--------------------

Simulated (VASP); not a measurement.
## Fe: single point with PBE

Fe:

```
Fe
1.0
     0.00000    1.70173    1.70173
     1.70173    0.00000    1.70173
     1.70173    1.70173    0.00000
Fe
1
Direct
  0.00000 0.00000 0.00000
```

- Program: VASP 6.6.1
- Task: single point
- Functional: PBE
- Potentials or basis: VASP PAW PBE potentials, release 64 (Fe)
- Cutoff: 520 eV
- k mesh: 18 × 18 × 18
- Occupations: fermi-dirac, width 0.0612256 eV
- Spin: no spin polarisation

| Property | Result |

--------------------

_ACTION ITEM:_ Word for word, set down every line of the material above.

_REPLY:_
Simulated (VASP); not a measurement.
## Fe: single point with PBE

Fe:

```
Fe
1.0
     0.00000    1.70173    1.70173
     1.70173    0.00000    1.70173
     1.70173    1.70173    0.00000
Fe
1
Direct
  0.00000 0.00000 0.00000
```

- Program: VASP 6.6.1
- Task: single point
- Functional: PBE
- Potentials or basis: VASP PAW PBE potentials, release 64 (Fe)
- Cutoff: 520 eV
- k mesh: 18 × 18 × 18
- Occupations: fermi-dirac, width 0.0612256 eV
- Spin: no spin polarisation

| Property | Result |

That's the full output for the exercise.